- **Required action**: All that is asked is a faithful reproduction of the entries.

- **Given records**:
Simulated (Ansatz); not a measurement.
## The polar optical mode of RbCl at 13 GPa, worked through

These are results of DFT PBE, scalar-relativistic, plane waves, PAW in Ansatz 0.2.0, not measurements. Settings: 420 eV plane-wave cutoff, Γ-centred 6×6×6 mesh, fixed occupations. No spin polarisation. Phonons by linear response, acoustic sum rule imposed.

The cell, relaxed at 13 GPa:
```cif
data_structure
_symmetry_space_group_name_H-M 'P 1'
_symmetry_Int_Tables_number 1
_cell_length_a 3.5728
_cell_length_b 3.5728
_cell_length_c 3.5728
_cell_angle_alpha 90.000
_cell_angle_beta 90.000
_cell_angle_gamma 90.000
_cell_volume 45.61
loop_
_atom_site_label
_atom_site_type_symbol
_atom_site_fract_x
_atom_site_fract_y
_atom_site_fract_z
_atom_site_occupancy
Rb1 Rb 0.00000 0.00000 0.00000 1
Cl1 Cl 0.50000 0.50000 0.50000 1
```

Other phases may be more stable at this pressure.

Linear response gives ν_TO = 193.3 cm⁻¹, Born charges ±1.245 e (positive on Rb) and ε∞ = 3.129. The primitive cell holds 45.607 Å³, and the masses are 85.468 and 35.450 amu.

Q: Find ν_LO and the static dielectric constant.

- **Task response**:
Simulated (Ansatz); not a measurement.
## The polar optical mode of RbCl at 13 GPa, worked through

These are results of DFT PBE, scalar-relativistic, plane waves, PAW in Ansatz 0.2.0, not measurements. Settings: 420 eV plane-wave cutoff, Γ-centred 6×6×6 mesh, fixed occupations. No spin polarisation. Phonons by linear response, acoustic sum rule imposed.

The cell, relaxed at 13 GPa:
```cif
data_structure
_symmetry_space_group_name_H-M 'P 1'
_symmetry_Int_Tables_number 1
_cell_length_a 3.5728
_cell_length_b 3.5728
_cell_length_c 3.5728
_cell_angle_alpha 90.000
_cell_angle_beta 90.000
_cell_angle_gamma 90.000
_cell_volume 45.61
loop_
_atom_site_label
_atom_site_type_symbol
_atom_site_fract_x
_atom_site_fract_y
_atom_site_fract_z
_atom_site_occupancy
Rb1 Rb 0.00000 0.00000 0.00000 1
Cl1 Cl 0.50000 0.50000 0.50000 1
```

Other phases may be more stable at this pressure.

Linear response gives ν_TO = 193.3 cm⁻¹, Born charges ±1.245 e (positive on Rb) and ε∞ = 3.129. The primitive cell holds 45.607 Å³, and the masses are 85.468 and 35.450 amu.

Q: Find ν_LO and the static dielectric constant.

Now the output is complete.